| WORK ORDER |
In the records below, find the line that contains "Work out the" and the line that contains "v_l = √((K+4G/3)/ρ)". Set down exactly those lines and every line between them, and nothing more.

| INPUT DATA |
==*==
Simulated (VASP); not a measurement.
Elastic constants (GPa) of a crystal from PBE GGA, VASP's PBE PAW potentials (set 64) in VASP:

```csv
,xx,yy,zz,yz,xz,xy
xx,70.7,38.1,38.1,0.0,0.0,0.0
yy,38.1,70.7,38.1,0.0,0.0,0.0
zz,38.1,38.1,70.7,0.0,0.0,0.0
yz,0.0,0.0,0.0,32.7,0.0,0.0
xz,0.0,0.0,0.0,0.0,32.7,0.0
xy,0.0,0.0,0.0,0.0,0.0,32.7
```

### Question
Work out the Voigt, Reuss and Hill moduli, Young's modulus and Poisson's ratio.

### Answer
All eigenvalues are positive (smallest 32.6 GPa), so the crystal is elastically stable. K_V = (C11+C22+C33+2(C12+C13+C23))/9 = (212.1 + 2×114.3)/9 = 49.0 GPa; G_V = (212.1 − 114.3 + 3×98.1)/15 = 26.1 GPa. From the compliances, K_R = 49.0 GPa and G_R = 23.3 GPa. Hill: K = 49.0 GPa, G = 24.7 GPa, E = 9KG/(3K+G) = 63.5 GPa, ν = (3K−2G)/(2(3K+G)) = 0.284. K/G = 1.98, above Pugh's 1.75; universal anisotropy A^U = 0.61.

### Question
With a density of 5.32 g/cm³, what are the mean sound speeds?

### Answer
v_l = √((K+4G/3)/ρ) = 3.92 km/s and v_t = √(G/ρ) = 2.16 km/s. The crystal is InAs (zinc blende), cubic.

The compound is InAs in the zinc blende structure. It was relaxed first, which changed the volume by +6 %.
==*==

| EXPECTED ANSWER |
Work out the Voigt, Reuss and Hill moduli, Young's modulus and Poisson's ratio.

### Answer
All eigenvalues are positive (smallest 32.6 GPa), so the crystal is elastically stable. K_V = (C11+C22+C33+2(C12+C13+C23))/9 = (212.1 + 2×114.3)/9 = 49.0 GPa; G_V = (212.1 − 114.3 + 3×98.1)/15 = 26.1 GPa. From the compliances, K_R = 49.0 GPa and G_R = 23.3 GPa. Hill: K = 49.0 GPa, G = 24.7 GPa, E = 9KG/(3K+G) = 63.5 GPa, ν = (3K−2G)/(2(3K+G)) = 0.284. K/G = 1.98, above Pugh's 1.75; universal anisotropy A^U = 0.61.

### Question
With a density of 5.32 g/cm³, what are the mean sound speeds?

### Answer
v_l = √((K+4G/3)/ρ) = 3.92 km/s and v_t = √(G/ρ) = 2.16 km/s. The crystal is InAs (zinc blende), cubic.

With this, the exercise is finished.